* [Records shown]:
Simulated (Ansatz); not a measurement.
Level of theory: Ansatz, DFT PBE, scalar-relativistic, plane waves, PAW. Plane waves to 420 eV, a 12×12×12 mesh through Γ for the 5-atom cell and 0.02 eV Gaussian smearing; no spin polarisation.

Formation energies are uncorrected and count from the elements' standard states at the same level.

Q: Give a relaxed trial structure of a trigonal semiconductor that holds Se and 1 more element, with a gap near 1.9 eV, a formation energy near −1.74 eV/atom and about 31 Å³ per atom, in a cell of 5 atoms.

* [Requirement]: Every entry should be duplicated exactly as written.

* [Written response]:
Simulated (Ansatz); not a measurement.
Level of theory: Ansatz, DFT PBE, scalar-relativistic, plane waves, PAW. Plane waves to 420 eV, a 12×12×12 mesh through Γ for the 5-atom cell and 0.02 eV Gaussian smearing; no spin polarisation.

Formation energies are uncorrected and count from the elements' standard states at the same level.

Q: Give a relaxed trial structure of a trigonal semiconductor that holds Se and 1 more element, with a gap near 1.9 eV, a formation energy near −1.74 eV/atom and about 31 Å³ per atom, in a cell of 5 atoms.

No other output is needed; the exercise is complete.